### Provided data
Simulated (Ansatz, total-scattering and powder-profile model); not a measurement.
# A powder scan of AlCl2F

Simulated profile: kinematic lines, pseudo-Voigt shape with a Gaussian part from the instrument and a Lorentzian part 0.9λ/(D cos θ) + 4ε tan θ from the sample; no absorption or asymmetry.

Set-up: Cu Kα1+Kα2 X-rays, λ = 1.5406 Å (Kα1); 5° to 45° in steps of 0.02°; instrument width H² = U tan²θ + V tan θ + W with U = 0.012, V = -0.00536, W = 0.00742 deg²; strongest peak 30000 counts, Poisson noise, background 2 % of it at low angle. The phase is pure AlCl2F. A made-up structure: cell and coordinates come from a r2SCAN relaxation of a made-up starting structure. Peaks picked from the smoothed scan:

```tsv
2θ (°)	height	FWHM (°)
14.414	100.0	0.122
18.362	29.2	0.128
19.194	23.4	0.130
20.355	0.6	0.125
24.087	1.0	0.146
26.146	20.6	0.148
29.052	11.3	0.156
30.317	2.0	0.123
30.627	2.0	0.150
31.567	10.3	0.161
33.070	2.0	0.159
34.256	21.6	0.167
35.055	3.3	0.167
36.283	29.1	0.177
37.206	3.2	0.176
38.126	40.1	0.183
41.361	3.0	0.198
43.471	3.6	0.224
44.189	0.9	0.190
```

### Exercise
An exact reproduction of all the records is required.

### Your solution
Simulated (Ansatz, total-scattering and powder-profile model); not a measurement.
# A powder scan of AlCl2F

Simulated profile: kinematic lines, pseudo-Voigt shape with a Gaussian part from the instrument and a Lorentzian part 0.9λ/(D cos θ) + 4ε tan θ from the sample; no absorption or asymmetry.

Set-up: Cu Kα1+Kα2 X-rays, λ = 1.5406 Å (Kα1); 5° to 45° in steps of 0.02°; instrument width H² = U tan²θ + V tan θ + W with U = 0.012, V = -0.00536, W = 0.00742 deg²; strongest peak 30000 counts, Poisson noise, background 2 % of it at low angle. The phase is pure AlCl2F. A made-up structure: cell and coordinates come from a r2SCAN relaxation of a made-up starting structure. Peaks picked from the smoothed scan:

```tsv
2θ (°)	height	FWHM (°)
14.414	100.0	0.122
18.362	29.2	0.128
19.194	23.4	0.130
20.355	0.6	0.125
24.087	1.0	0.146
26.146	20.6	0.148
29.052	11.3	0.156
30.317	2.0	0.123
30.627	2.0	0.150
31.567	10.3	0.161
33.070	2.0	0.159
34.256	21.6	0.167
35.055	3.3	0.167
36.283	29.1	0.177
37.206	3.2	0.176
38.126	40.1	0.183
41.361	3.0	0.198
43.471	3.6	0.224
44.189	0.9	0.190
```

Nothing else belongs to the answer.